**Dataset extract**:
◇ ◇ ◇

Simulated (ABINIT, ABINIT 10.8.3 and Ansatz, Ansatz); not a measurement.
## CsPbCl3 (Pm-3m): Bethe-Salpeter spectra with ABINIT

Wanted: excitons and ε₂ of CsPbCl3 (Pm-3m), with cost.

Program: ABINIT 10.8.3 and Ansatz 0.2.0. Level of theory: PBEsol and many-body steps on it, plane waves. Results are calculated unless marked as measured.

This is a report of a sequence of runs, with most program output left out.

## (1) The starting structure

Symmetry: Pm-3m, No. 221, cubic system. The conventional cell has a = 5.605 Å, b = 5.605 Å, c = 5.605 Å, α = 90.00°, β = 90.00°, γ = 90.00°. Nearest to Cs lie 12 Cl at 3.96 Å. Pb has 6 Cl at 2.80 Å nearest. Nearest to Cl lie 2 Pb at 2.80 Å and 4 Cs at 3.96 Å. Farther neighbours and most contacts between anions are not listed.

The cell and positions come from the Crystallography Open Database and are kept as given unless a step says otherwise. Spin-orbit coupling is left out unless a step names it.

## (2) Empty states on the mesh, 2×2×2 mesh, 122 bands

◇ ◇ ◇

**Work order**: Reproduce every entry exactly, with nothing added or dropped.

**Solution**:
Simulated (ABINIT, ABINIT 10.8.3 and Ansatz, Ansatz); not a measurement.
## CsPbCl3 (Pm-3m): Bethe-Salpeter spectra with ABINIT

Wanted: excitons and ε₂ of CsPbCl3 (Pm-3m), with cost.

Program: ABINIT 10.8.3 and Ansatz 0.2.0. Level of theory: PBEsol and many-body steps on it, plane waves. Results are calculated unless marked as measured.

This is a report of a sequence of runs, with most program output left out.

## (1) The starting structure

Symmetry: Pm-3m, No. 221, cubic system. The conventional cell has a = 5.605 Å, b = 5.605 Å, c = 5.605 Å, α = 90.00°, β = 90.00°, γ = 90.00°. Nearest to Cs lie 12 Cl at 3.96 Å. Pb has 6 Cl at 2.80 Å nearest. Nearest to Cl lie 2 Pb at 2.80 Å and 4 Cs at 3.96 Å. Farther neighbours and most contacts between anions are not listed.

The cell and positions come from the Crystallography Open Database and are kept as given unless a step says otherwise. Spin-orbit coupling is left out unless a step names it.

## (2) Empty states on the mesh, 2×2×2 mesh, 122 bands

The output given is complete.